EXCERPTED DATA:
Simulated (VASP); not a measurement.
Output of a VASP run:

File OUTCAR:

WORK ORDER:
Return the lines of the listing above exactly as they appear, starting with the first and stopping after the line that holds "Output of a".

RESPONSE AREA:
Simulated (VASP); not a measurement.
Output of a VASP run:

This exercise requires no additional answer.